Action item: The response should contain every entry, reproduced exactly.

Record extracts:

================================

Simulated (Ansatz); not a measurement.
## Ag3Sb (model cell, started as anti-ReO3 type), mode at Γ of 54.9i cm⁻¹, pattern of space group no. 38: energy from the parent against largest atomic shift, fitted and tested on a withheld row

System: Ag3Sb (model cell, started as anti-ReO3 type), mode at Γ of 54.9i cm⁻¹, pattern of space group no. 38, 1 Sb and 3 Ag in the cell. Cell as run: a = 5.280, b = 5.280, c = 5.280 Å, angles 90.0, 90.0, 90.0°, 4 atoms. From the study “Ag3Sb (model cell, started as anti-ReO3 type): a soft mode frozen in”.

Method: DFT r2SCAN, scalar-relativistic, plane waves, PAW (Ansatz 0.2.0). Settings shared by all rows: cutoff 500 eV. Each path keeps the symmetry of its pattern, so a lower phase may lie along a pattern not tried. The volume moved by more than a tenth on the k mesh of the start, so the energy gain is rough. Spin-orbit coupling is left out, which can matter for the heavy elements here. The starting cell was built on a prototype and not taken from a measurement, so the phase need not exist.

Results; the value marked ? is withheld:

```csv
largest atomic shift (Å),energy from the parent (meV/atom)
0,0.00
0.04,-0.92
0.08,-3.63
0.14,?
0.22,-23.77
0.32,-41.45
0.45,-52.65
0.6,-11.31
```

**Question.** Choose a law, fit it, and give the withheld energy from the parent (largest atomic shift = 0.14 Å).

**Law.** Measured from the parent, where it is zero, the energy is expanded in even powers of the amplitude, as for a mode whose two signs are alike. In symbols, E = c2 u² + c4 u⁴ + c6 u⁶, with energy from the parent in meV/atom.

================================

Expected answer:
Simulated (Ansatz); not a measurement.
## Ag3Sb (model cell, started as anti-ReO3 type), mode at Γ of 54.9i cm⁻¹, pattern of space group no. 38: energy from the parent against largest atomic shift, fitted and tested on a withheld row

System: Ag3Sb (model cell, started as anti-ReO3 type), mode at Γ of 54.9i cm⁻¹, pattern of space group no. 38, 1 Sb and 3 Ag in the cell. Cell as run: a = 5.280, b = 5.280, c = 5.280 Å, angles 90.0, 90.0, 90.0°, 4 atoms. From the study “Ag3Sb (model cell, started as anti-ReO3 type): a soft mode frozen in”.

Method: DFT r2SCAN, scalar-relativistic, plane waves, PAW (Ansatz 0.2.0). Settings shared by all rows: cutoff 500 eV. Each path keeps the symmetry of its pattern, so a lower phase may lie along a pattern not tried. The volume moved by more than a tenth on the k mesh of the start, so the energy gain is rough. Spin-orbit coupling is left out, which can matter for the heavy elements here. The starting cell was built on a prototype and not taken from a measurement, so the phase need not exist.

Results; the value marked ? is withheld:

```csv
largest atomic shift (Å),energy from the parent (meV/atom)
0,0.00
0.04,-0.92
0.08,-3.63
0.14,?
0.22,-23.77
0.32,-41.45
0.45,-52.65
0.6,-11.31
```

**Question.** Choose a law, fit it, and give the withheld energy from the parent (largest atomic shift = 0.14 Å).

**Law.** Measured from the parent, where it is zero, the energy is expanded in even powers of the amplitude, as for a mode whose two signs are alike. In symbols, E = c2 u² + c4 u⁴ + c6 u⁶, with energy from the parent in meV/atom.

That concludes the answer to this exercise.